[Opening Entries supplied section]
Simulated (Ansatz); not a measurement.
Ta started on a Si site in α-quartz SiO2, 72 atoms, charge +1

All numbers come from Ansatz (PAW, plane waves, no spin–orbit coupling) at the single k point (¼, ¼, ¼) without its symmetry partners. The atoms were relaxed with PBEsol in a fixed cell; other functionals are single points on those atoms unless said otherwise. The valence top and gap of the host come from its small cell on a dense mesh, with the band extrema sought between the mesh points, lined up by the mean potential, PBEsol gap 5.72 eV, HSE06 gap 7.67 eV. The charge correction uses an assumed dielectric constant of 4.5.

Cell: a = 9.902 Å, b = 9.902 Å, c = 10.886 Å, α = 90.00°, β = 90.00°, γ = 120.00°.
[Closing Entries supplied section]

* [Brief]:
Can you restate every record above word for word?

* [Exercise output]:
Simulated (Ansatz); not a measurement.
Ta started on a Si site in α-quartz SiO2, 72 atoms, charge +1

All numbers come from Ansatz (PAW, plane waves, no spin–orbit coupling) at the single k point (¼, ¼, ¼) without its symmetry partners. The atoms were relaxed with PBEsol in a fixed cell; other functionals are single points on those atoms unless said otherwise. The valence top and gap of the host come from its small cell on a dense mesh, with the band extrema sought between the mesh points, lined up by the mean potential, PBEsol gap 5.72 eV, HSE06 gap 7.67 eV. The charge correction uses an assumed dielectric constant of 4.5.

Cell: a = 9.902 Å, b = 9.902 Å, c = 10.886 Å, α = 90.00°, β = 90.00°, γ = 120.00°.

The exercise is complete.